== Exercise ==
Reproduce the records word for word, with nothing left out.

== Information supplied ==
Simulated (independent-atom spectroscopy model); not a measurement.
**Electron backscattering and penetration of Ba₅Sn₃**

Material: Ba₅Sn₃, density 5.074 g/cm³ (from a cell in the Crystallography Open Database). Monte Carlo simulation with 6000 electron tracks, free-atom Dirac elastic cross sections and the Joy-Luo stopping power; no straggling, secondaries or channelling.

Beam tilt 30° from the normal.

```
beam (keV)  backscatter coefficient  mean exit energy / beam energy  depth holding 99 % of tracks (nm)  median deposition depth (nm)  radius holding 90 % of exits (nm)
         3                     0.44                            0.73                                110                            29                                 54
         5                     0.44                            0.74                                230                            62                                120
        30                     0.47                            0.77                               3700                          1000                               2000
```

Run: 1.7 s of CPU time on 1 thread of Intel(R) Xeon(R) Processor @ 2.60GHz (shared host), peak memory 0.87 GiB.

== Task solution ==
Simulated (independent-atom spectroscopy model); not a measurement.
**Electron backscattering and penetration of Ba₅Sn₃**

Material: Ba₅Sn₃, density 5.074 g/cm³ (from a cell in the Crystallography Open Database). Monte Carlo simulation with 6000 electron tracks, free-atom Dirac elastic cross sections and the Joy-Luo stopping power; no straggling, secondaries or channelling.

Beam tilt 30° from the normal.

```
beam (keV)  backscatter coefficient  mean exit energy / beam energy  depth holding 99 % of tracks (nm)  median deposition depth (nm)  radius holding 90 % of exits (nm)
         3                     0.44                            0.73                                110                            29                                 54
         5                     0.44                            0.74                                230                            62                                120
        30                     0.47                            0.77                               3700                          1000                               2000
```

Run: 1.7 s of CPU time on 1 thread of Intel(R) Xeon(R) Processor @ 2.60GHz (shared host), peak memory 0.87 GiB.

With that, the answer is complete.